» **EXERCISE**:
Set down word for word the lines that begin the entries and run through the line containing "Sampling and basis: a". Give nothing further.

........

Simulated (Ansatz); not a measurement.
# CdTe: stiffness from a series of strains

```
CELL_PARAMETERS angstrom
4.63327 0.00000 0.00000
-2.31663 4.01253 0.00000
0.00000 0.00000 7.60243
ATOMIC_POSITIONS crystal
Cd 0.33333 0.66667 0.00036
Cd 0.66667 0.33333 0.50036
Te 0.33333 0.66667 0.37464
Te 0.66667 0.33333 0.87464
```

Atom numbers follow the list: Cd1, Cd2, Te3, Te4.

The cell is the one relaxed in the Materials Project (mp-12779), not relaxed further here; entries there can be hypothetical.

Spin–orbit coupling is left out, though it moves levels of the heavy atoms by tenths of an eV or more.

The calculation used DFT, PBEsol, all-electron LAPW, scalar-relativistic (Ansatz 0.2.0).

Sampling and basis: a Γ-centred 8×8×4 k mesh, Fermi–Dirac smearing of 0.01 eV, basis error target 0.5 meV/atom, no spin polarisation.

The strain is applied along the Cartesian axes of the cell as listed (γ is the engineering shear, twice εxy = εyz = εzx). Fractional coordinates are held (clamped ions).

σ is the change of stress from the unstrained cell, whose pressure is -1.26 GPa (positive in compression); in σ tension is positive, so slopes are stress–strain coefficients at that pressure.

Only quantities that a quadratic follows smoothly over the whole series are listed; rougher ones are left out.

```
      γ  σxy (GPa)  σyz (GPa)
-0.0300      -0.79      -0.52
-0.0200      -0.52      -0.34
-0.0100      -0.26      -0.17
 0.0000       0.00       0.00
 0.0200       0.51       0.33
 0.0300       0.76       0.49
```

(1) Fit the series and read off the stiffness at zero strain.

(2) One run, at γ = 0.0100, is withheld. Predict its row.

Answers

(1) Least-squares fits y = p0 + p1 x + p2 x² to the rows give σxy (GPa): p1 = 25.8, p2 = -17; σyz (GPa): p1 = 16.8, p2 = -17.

........

» **REPLY**:
Simulated (Ansatz); not a measurement.
# CdTe: stiffness from a series of strains

```
CELL_PARAMETERS angstrom
4.63327 0.00000 0.00000
-2.31663 4.01253 0.00000
0.00000 0.00000 7.60243
ATOMIC_POSITIONS crystal
Cd 0.33333 0.66667 0.00036
Cd 0.66667 0.33333 0.50036
Te 0.33333 0.66667 0.37464
Te 0.66667 0.33333 0.87464
```

Atom numbers follow the list: Cd1, Cd2, Te3, Te4.

The cell is the one relaxed in the Materials Project (mp-12779), not relaxed further here; entries there can be hypothetical.

Spin–orbit coupling is left out, though it moves levels of the heavy atoms by tenths of an eV or more.

The calculation used DFT, PBEsol, all-electron LAPW, scalar-relativistic (Ansatz 0.2.0).

Sampling and basis: a Γ-centred 8×8×4 k mesh, Fermi–Dirac smearing of 0.01 eV, basis error target 0.5 meV/atom, no spin polarisation.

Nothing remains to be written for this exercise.